..........

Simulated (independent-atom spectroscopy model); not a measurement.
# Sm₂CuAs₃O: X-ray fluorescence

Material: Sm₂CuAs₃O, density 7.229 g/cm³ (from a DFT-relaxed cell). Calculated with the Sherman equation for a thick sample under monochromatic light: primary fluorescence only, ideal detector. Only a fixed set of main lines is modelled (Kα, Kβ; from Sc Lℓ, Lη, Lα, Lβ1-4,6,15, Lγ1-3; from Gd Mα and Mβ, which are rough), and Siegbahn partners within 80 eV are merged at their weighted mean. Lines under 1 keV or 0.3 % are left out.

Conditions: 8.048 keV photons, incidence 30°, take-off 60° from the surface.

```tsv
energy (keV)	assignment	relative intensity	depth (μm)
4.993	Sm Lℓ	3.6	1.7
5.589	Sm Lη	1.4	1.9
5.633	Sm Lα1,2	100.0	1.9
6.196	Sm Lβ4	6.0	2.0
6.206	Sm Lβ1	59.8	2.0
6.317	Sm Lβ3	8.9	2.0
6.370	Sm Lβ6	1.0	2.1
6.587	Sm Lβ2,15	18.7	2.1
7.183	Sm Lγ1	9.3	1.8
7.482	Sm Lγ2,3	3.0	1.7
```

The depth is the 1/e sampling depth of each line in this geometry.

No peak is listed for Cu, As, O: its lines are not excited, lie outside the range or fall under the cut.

..........

**Brief:**
Write out the material once more so that every line matches exactly.

**Exercise solution:**
Simulated (independent-atom spectroscopy model); not a measurement.
# Sm₂CuAs₃O: X-ray fluorescence

Material: Sm₂CuAs₃O, density 7.229 g/cm³ (from a DFT-relaxed cell). Calculated with the Sherman equation for a thick sample under monochromatic light: primary fluorescence only, ideal detector. Only a fixed set of main lines is modelled (Kα, Kβ; from Sc Lℓ, Lη, Lα, Lβ1-4,6,15, Lγ1-3; from Gd Mα and Mβ, which are rough), and Siegbahn partners within 80 eV are merged at their weighted mean. Lines under 1 keV or 0.3 % are left out.

Conditions: 8.048 keV photons, incidence 30°, take-off 60° from the surface.

```tsv
energy (keV)	assignment	relative intensity	depth (μm)
4.993	Sm Lℓ	3.6	1.7
5.589	Sm Lη	1.4	1.9
5.633	Sm Lα1,2	100.0	1.9
6.196	Sm Lβ4	6.0	2.0
6.206	Sm Lβ1	59.8	2.0
6.317	Sm Lβ3	8.9	2.0
6.370	Sm Lβ6	1.0	2.1
6.587	Sm Lβ2,15	18.7	2.1
7.183	Sm Lγ1	9.3	1.8
7.482	Sm Lγ2,3	3.0	1.7
```

The depth is the 1/e sampling depth of each line in this geometry.

No peak is listed for Cu, As, O: its lines are not excited, lie outside the range or fall under the cut.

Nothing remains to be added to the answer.